⁂
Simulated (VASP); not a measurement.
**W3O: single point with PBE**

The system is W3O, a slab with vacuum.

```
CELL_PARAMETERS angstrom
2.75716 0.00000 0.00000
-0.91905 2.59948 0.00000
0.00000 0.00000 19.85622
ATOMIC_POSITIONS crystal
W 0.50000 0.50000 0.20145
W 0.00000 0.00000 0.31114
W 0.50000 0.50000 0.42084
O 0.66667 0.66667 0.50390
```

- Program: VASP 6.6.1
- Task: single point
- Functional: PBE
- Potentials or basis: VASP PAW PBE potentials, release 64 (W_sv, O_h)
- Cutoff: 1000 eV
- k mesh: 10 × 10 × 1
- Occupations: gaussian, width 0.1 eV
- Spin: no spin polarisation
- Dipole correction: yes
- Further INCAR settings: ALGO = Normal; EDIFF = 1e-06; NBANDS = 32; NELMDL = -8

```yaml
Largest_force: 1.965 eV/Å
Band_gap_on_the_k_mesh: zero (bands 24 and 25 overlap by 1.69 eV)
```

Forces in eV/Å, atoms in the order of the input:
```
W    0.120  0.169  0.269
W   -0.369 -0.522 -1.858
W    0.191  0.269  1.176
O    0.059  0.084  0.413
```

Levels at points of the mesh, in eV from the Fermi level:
⁂

Output the first line of the entries above and every line after it, exactly as written, ending with the line that contains "- Dipole correction: yes".

TASK OUTPUT:
Simulated (VASP); not a measurement.
**W3O: single point with PBE**

The system is W3O, a slab with vacuum.

```
CELL_PARAMETERS angstrom
2.75716 0.00000 0.00000
-0.91905 2.59948 0.00000
0.00000 0.00000 19.85622
ATOMIC_POSITIONS crystal
W 0.50000 0.50000 0.20145
W 0.00000 0.00000 0.31114
W 0.50000 0.50000 0.42084
O 0.66667 0.66667 0.50390
```

- Program: VASP 6.6.1
- Task: single point
- Functional: PBE
- Potentials or basis: VASP PAW PBE potentials, release 64 (W_sv, O_h)
- Cutoff: 1000 eV
- k mesh: 10 × 10 × 1
- Occupations: gaussian, width 0.1 eV
- Spin: no spin polarisation
- Dipole correction: yes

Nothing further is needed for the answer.